________________________

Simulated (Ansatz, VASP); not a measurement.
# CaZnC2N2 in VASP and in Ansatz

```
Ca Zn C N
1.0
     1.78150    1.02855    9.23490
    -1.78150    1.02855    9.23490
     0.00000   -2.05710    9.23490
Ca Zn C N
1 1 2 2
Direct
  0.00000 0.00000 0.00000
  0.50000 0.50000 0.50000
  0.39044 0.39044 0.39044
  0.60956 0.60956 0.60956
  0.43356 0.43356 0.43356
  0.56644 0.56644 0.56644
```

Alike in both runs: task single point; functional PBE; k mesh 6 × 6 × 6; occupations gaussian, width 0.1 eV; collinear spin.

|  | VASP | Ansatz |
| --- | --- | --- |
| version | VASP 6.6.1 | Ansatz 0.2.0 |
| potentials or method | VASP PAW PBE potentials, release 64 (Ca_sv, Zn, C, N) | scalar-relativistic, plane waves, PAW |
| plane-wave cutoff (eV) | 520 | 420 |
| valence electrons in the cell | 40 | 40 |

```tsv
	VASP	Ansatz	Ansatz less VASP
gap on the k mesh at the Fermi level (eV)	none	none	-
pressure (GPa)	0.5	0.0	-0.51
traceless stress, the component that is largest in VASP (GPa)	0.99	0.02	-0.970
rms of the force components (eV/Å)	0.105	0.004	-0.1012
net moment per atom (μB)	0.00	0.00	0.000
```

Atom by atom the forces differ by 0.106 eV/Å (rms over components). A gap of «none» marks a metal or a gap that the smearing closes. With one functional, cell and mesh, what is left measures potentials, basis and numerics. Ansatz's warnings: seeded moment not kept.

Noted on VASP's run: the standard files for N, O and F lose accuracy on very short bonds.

________________________

# ACTION ITEM:
Transcribe the records above exactly, from the opening line down to and including the line with "Ansatz 0.2.0 |".

# SOLUTION:
Simulated (Ansatz, VASP); not a measurement.
# CaZnC2N2 in VASP and in Ansatz

```
Ca Zn C N
1.0
     1.78150    1.02855    9.23490
    -1.78150    1.02855    9.23490
     0.00000   -2.05710    9.23490
Ca Zn C N
1 1 2 2
Direct
  0.00000 0.00000 0.00000
  0.50000 0.50000 0.50000
  0.39044 0.39044 0.39044
  0.60956 0.60956 0.60956
  0.43356 0.43356 0.43356
  0.56644 0.56644 0.56644
```

Alike in both runs: task single point; functional PBE; k mesh 6 × 6 × 6; occupations gaussian, width 0.1 eV; collinear spin.

|  | VASP | Ansatz |
| --- | --- | --- |
| version | VASP 6.6.1 | Ansatz 0.2.0 |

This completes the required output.